------ Source data

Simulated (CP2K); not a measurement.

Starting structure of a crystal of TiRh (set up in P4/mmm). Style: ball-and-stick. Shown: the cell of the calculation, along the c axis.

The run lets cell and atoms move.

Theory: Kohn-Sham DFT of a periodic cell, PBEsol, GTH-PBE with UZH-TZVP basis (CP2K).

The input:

------------

▸ **Task item**
Reproduce the data, keeping every line exactly the same.

▸ **Solution**
Simulated (CP2K); not a measurement.

Starting structure of a crystal of TiRh (set up in P4/mmm). Style: ball-and-stick. Shown: the cell of the calculation, along the c axis.

The run lets cell and atoms move.

Theory: Kohn-Sham DFT of a periodic cell, PBEsol, GTH-PBE with UZH-TZVP basis (CP2K).

The input:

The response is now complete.